--- START ---

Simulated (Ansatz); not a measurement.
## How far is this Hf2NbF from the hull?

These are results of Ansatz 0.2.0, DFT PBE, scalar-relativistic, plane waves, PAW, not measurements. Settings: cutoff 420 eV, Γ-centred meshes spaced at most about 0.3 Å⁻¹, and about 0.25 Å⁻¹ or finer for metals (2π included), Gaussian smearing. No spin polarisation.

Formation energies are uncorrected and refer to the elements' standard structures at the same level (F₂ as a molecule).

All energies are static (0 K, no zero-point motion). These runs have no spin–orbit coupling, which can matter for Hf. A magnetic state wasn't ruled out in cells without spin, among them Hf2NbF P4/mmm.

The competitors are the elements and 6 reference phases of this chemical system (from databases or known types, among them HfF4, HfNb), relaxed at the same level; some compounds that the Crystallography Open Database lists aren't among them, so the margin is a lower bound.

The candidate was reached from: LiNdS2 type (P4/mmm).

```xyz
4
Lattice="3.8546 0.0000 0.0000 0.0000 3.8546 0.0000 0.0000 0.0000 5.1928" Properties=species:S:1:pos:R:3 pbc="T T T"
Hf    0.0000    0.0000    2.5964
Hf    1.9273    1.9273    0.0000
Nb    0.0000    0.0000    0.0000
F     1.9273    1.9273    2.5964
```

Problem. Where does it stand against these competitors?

--- END ---

### Task item
Write out, exactly and with nothing else, the lines of the listing above from its first line through the line with "Formation energies are".

### Exercise result
Simulated (Ansatz); not a measurement.
## How far is this Hf2NbF from the hull?

These are results of Ansatz 0.2.0, DFT PBE, scalar-relativistic, plane waves, PAW, not measurements. Settings: cutoff 420 eV, Γ-centred meshes spaced at most about 0.3 Å⁻¹, and about 0.25 Å⁻¹ or finer for metals (2π included), Gaussian smearing. No spin polarisation.

Formation energies are uncorrected and refer to the elements' standard structures at the same level (F₂ as a molecule).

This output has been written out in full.